== == ==
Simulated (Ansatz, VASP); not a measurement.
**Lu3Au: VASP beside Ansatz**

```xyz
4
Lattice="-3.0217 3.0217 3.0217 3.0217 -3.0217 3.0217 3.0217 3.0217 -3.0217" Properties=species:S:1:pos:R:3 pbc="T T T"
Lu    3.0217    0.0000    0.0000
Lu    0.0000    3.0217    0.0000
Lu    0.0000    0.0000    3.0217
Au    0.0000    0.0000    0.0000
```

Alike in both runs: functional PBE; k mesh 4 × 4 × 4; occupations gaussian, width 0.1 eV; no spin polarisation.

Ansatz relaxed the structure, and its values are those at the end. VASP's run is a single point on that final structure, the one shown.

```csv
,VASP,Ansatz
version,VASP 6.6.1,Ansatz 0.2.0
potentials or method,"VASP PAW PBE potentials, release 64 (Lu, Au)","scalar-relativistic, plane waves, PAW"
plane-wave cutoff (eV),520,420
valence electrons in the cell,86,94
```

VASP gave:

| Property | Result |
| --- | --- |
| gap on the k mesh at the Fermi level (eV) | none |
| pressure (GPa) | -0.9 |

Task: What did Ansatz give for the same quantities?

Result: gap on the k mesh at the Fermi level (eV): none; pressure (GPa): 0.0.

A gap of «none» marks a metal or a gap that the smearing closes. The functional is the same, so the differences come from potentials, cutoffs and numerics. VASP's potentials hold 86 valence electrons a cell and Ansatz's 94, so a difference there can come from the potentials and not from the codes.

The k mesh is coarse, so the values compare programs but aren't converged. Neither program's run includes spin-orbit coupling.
== == ==

* **Action item**: Using the records above, repeat exactly the lines from the first one through the line with "from the codes.".

* **Task response**:
Simulated (Ansatz, VASP); not a measurement.
**Lu3Au: VASP beside Ansatz**

```xyz
4
Lattice="-3.0217 3.0217 3.0217 3.0217 -3.0217 3.0217 3.0217 3.0217 -3.0217" Properties=species:S:1:pos:R:3 pbc="T T T"
Lu    3.0217    0.0000    0.0000
Lu    0.0000    3.0217    0.0000
Lu    0.0000    0.0000    3.0217
Au    0.0000    0.0000    0.0000
```

Alike in both runs: functional PBE; k mesh 4 × 4 × 4; occupations gaussian, width 0.1 eV; no spin polarisation.

Ansatz relaxed the structure, and its values are those at the end. VASP's run is a single point on that final structure, the one shown.

```csv
,VASP,Ansatz
version,VASP 6.6.1,Ansatz 0.2.0
potentials or method,"VASP PAW PBE potentials, release 64 (Lu, Au)","scalar-relativistic, plane waves, PAW"
plane-wave cutoff (eV),520,420
valence electrons in the cell,86,94
```

VASP gave:

| Property | Result |
| --- | --- |
| gap on the k mesh at the Fermi level (eV) | none |
| pressure (GPa) | -0.9 |

Task: What did Ansatz give for the same quantities?

Result: gap on the k mesh at the Fermi level (eV): none; pressure (GPa): 0.0.

A gap of «none» marks a metal or a gap that the smearing closes. The functional is the same, so the differences come from potentials, cutoffs and numerics. VASP's potentials hold 86 valence electrons a cell and Ansatz's 94, so a difference there can come from the potentials and not from the codes.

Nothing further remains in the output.